(DATA Opens)

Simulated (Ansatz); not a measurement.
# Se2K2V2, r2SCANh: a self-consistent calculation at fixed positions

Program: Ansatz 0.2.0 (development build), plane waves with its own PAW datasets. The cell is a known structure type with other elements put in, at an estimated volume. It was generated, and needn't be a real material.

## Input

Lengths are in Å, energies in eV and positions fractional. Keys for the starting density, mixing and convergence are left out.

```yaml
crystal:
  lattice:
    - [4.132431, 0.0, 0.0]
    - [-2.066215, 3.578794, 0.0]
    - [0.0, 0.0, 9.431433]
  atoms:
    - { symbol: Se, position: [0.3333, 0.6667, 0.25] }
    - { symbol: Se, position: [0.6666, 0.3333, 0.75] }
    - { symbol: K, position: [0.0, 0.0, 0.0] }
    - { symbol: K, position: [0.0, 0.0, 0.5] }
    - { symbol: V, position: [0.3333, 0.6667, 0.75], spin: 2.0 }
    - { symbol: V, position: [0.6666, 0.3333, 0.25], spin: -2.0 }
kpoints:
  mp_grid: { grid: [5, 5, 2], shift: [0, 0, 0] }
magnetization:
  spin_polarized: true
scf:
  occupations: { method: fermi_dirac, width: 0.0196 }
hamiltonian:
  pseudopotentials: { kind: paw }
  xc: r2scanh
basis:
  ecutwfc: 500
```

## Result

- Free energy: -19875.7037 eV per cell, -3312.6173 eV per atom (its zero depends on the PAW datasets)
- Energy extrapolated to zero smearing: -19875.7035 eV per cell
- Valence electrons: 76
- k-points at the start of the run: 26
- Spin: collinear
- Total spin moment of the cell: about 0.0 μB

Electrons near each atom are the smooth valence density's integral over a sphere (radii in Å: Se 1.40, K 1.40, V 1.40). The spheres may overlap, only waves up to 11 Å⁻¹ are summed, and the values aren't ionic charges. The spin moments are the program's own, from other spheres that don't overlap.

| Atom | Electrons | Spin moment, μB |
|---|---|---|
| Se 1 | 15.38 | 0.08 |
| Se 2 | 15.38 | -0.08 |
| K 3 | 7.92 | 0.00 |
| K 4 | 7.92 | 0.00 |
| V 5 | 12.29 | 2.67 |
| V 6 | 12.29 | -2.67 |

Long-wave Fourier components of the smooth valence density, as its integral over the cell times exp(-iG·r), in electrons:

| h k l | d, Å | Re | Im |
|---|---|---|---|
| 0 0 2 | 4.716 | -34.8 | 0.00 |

(DATA Closes)

BRIEF: In the listing above, find the line with "- Free energy: -19875.7037" and the line with "- Total spin moment of the cell: about 0.0 μB"; output exactly those lines and all lines between them.

EXPECTED ANSWER:
- Free energy: -19875.7037 eV per cell, -3312.6173 eV per atom (its zero depends on the PAW datasets)
- Energy extrapolated to zero smearing: -19875.7035 eV per cell
- Valence electrons: 76
- k-points at the start of the run: 26
- Spin: collinear
- Total spin moment of the cell: about 0.0 μB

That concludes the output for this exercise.